Recorded data: Begin

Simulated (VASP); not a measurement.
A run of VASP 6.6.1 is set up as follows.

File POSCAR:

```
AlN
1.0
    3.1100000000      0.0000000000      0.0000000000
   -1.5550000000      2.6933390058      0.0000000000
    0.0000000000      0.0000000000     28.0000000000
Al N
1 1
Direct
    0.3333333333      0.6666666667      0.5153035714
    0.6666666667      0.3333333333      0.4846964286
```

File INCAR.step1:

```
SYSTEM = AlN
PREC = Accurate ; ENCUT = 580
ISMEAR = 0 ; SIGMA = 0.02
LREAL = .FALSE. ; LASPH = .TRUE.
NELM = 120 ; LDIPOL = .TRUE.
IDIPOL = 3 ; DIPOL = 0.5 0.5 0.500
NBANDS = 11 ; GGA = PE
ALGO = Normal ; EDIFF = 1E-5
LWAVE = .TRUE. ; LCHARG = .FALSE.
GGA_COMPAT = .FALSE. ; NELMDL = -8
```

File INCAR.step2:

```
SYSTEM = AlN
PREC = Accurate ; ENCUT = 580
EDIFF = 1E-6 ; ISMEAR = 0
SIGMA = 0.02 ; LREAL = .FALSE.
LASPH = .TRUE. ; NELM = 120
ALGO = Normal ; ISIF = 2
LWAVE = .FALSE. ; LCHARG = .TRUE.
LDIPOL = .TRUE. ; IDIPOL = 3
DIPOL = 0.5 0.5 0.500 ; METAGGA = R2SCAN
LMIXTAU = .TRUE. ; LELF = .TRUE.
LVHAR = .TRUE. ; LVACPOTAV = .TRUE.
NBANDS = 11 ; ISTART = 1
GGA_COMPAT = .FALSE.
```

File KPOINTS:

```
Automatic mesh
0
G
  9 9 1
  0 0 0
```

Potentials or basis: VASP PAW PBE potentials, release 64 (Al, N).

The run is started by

Recorded data: End

▶ [Activity] If a line falls between the first line of the records and the line containing "Potentials or basis: VASP", inclusive, repeat it exactly; leave out all others.

▶ [Your solution]
Simulated (VASP); not a measurement.
A run of VASP 6.6.1 is set up as follows.

File POSCAR:

```
AlN
1.0
    3.1100000000      0.0000000000      0.0000000000
   -1.5550000000      2.6933390058      0.0000000000
    0.0000000000      0.0000000000     28.0000000000
Al N
1 1
Direct
    0.3333333333      0.6666666667      0.5153035714
    0.6666666667      0.3333333333      0.4846964286
```

File INCAR.step1:

```
SYSTEM = AlN
PREC = Accurate ; ENCUT = 580
ISMEAR = 0 ; SIGMA = 0.02
LREAL = .FALSE. ; LASPH = .TRUE.
NELM = 120 ; LDIPOL = .TRUE.
IDIPOL = 3 ; DIPOL = 0.5 0.5 0.500
NBANDS = 11 ; GGA = PE
ALGO = Normal ; EDIFF = 1E-5
LWAVE = .TRUE. ; LCHARG = .FALSE.
GGA_COMPAT = .FALSE. ; NELMDL = -8
```

File INCAR.step2:

```
SYSTEM = AlN
PREC = Accurate ; ENCUT = 580
EDIFF = 1E-6 ; ISMEAR = 0
SIGMA = 0.02 ; LREAL = .FALSE.
LASPH = .TRUE. ; NELM = 120
ALGO = Normal ; ISIF = 2
LWAVE = .FALSE. ; LCHARG = .TRUE.
LDIPOL = .TRUE. ; IDIPOL = 3
DIPOL = 0.5 0.5 0.500 ; METAGGA = R2SCAN
LMIXTAU = .TRUE. ; LELF = .TRUE.
LVHAR = .TRUE. ; LVACPOTAV = .TRUE.
NBANDS = 11 ; ISTART = 1
GGA_COMPAT = .FALSE.
```

File KPOINTS:

```
Automatic mesh
0
G
  9 9 1
  0 0 0
```

Potentials or basis: VASP PAW PBE potentials, release 64 (Al, N).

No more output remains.